——————————

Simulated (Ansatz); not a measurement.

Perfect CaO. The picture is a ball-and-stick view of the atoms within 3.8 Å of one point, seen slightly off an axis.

——————————

# REQUIREMENT:
Type out the whole listing above again, exactly as it stands.

# EXERCISE OUTPUT:
Simulated (Ansatz); not a measurement.

Perfect CaO. The picture is a ball-and-stick view of the atoms within 3.8 Å of one point, seen slightly off an axis.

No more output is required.